DATASET EXCERPTS:
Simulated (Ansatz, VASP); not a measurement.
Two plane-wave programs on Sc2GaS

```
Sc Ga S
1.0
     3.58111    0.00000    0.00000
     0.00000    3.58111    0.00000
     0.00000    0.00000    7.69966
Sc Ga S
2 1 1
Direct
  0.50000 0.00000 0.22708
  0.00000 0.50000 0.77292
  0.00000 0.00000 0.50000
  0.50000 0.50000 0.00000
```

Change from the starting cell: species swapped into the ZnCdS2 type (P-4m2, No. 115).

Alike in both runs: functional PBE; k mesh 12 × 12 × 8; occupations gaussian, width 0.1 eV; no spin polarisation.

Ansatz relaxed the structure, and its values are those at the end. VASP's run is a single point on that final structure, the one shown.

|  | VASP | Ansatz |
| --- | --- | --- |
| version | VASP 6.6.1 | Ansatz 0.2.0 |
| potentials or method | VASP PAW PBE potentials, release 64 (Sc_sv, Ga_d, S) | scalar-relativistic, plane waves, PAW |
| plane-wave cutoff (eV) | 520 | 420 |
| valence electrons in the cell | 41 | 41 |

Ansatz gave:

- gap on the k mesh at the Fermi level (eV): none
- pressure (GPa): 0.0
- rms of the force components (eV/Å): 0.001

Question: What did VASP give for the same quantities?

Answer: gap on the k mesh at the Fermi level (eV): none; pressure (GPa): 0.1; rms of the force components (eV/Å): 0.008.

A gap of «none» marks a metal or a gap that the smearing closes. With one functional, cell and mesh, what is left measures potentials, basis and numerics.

ACTIVITY:
Retype, exactly and with nothing added, the lines of the material above from the first through the one that contains "- gap on the".

EXERCISE ANSWER:
Simulated (Ansatz, VASP); not a measurement.
Two plane-wave programs on Sc2GaS

```
Sc Ga S
1.0
     3.58111    0.00000    0.00000
     0.00000    3.58111    0.00000
     0.00000    0.00000    7.69966
Sc Ga S
2 1 1
Direct
  0.50000 0.00000 0.22708
  0.00000 0.50000 0.77292
  0.00000 0.00000 0.50000
  0.50000 0.50000 0.00000
```

Change from the starting cell: species swapped into the ZnCdS2 type (P-4m2, No. 115).

Alike in both runs: functional PBE; k mesh 12 × 12 × 8; occupations gaussian, width 0.1 eV; no spin polarisation.

Ansatz relaxed the structure, and its values are those at the end. VASP's run is a single point on that final structure, the one shown.

|  | VASP | Ansatz |
| --- | --- | --- |
| version | VASP 6.6.1 | Ansatz 0.2.0 |
| potentials or method | VASP PAW PBE potentials, release 64 (Sc_sv, Ga_d, S) | scalar-relativistic, plane waves, PAW |
| plane-wave cutoff (eV) | 520 | 420 |
| valence electrons in the cell | 41 | 41 |

Ansatz gave:

- gap on the k mesh at the Fermi level (eV): none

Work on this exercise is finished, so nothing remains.